**Work instruction:**
Beginning with the first line, copy out each line of the material until the line containing "Program: VASP 6.6.1." has been copied as well.

*** Extracted entries ***
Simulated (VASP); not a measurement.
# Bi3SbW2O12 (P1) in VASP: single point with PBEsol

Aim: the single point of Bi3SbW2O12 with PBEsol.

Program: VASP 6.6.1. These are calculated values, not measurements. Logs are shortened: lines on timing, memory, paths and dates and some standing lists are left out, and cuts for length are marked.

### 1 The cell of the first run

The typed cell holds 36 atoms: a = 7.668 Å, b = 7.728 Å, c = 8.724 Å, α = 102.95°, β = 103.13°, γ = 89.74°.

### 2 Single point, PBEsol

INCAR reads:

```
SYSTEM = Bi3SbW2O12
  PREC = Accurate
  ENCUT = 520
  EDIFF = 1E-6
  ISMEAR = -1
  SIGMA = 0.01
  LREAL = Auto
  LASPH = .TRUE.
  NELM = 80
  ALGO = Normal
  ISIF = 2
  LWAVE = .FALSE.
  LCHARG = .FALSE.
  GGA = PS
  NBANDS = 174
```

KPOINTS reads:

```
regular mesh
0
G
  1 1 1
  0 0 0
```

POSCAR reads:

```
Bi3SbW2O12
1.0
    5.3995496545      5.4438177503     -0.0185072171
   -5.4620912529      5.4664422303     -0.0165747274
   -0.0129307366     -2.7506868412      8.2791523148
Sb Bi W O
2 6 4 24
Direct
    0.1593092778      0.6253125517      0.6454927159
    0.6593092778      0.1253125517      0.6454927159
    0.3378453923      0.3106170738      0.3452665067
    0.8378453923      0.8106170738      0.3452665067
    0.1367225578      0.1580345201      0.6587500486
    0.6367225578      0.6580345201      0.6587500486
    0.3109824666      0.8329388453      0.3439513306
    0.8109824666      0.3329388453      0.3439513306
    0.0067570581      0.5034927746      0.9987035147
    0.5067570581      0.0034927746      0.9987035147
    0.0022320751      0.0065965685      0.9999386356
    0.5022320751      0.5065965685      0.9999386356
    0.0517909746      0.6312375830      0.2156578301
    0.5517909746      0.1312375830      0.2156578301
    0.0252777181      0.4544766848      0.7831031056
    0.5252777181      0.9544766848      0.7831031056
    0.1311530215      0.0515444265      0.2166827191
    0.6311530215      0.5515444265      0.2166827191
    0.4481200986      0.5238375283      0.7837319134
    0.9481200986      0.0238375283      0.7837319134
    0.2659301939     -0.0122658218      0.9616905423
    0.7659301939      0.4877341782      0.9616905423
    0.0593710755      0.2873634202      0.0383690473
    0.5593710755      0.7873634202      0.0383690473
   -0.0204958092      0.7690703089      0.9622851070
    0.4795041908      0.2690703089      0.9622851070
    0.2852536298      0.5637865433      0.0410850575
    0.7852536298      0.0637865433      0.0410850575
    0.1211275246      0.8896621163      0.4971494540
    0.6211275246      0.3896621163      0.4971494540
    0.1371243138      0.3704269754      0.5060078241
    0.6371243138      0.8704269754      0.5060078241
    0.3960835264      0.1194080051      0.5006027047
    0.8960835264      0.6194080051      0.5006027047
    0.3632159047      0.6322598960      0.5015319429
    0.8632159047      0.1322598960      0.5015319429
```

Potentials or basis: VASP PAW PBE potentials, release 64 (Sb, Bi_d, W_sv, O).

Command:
*** End of Extracted entries ***

**Written response:**
Simulated (VASP); not a measurement.
# Bi3SbW2O12 (P1) in VASP: single point with PBEsol

Aim: the single point of Bi3SbW2O12 with PBEsol.

Program: VASP 6.6.1. These are calculated values, not measurements. Logs are shortened: lines on timing, memory, paths and dates and some standing lists are left out, and cuts for length are marked.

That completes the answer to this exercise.